(Dataset)
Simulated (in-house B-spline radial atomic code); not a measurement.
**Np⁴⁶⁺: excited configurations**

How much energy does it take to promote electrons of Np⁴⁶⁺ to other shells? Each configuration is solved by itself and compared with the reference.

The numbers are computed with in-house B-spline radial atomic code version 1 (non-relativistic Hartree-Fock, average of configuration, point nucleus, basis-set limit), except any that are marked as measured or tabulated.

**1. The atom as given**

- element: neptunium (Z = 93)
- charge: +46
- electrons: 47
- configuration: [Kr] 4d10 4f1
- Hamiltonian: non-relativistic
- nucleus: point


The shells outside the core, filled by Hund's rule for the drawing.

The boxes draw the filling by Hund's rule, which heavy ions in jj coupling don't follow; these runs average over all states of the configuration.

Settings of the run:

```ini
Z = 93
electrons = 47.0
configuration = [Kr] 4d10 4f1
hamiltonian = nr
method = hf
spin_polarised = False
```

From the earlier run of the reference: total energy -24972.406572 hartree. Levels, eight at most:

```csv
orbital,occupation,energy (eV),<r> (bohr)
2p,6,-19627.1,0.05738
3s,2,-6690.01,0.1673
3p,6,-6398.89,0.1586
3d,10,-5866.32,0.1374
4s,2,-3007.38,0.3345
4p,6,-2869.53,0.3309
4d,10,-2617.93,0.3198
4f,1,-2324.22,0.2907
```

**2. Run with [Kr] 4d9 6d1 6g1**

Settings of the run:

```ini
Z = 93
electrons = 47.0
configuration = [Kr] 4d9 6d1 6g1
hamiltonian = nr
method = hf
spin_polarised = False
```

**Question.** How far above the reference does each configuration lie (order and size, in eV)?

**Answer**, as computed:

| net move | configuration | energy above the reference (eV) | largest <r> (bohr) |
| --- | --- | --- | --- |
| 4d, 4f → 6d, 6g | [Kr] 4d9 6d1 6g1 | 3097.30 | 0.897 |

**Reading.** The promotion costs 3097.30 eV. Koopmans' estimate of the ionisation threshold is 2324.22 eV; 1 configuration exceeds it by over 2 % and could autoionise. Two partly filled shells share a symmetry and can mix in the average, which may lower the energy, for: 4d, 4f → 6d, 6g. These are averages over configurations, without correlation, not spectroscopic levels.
(End Dataset)

Exercise >> Above are some lines. Repeat exactly, and only, those from the line that has "size, in eV)?" through the line that has "3097.30 | 0.897 |".

Answer space >>
**Question.** How far above the reference does each configuration lie (order and size, in eV)?

**Answer**, as computed:

| net move | configuration | energy above the reference (eV) | largest <r> (bohr) |
| --- | --- | --- | --- |
| 4d, 4f → 6d, 6g | [Kr] 4d9 6d1 6g1 | 3097.30 | 0.897 |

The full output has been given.